* GIVEN DATA
>>>

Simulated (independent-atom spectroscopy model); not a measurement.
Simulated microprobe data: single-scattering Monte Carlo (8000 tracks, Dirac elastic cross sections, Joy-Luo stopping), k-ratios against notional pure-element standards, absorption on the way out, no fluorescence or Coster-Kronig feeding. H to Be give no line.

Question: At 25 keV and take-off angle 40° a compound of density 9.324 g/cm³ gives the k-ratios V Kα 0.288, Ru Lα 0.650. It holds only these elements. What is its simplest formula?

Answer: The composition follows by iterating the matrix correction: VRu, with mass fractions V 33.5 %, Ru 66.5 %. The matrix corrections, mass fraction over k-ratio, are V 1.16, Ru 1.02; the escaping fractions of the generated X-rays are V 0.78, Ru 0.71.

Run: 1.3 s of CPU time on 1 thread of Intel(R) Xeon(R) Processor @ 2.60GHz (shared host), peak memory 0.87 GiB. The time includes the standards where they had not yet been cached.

<<<

Return the whole listing as it stands. Nothing may be altered.

* EXERCISE SOLUTION
Simulated (independent-atom spectroscopy model); not a measurement.
Simulated microprobe data: single-scattering Monte Carlo (8000 tracks, Dirac elastic cross sections, Joy-Luo stopping), k-ratios against notional pure-element standards, absorption on the way out, no fluorescence or Coster-Kronig feeding. H to Be give no line.

Question: At 25 keV and take-off angle 40° a compound of density 9.324 g/cm³ gives the k-ratios V Kα 0.288, Ru Lα 0.650. It holds only these elements. What is its simplest formula?

Answer: The composition follows by iterating the matrix correction: VRu, with mass fractions V 33.5 %, Ru 66.5 %. The matrix corrections, mass fraction over k-ratio, are V 1.16, Ru 1.02; the escaping fractions of the generated X-rays are V 0.78, Ru 0.71.

Run: 1.3 s of CPU time on 1 thread of Intel(R) Xeon(R) Processor @ 2.60GHz (shared host), peak memory 0.87 GiB. The time includes the standards where they had not yet been cached.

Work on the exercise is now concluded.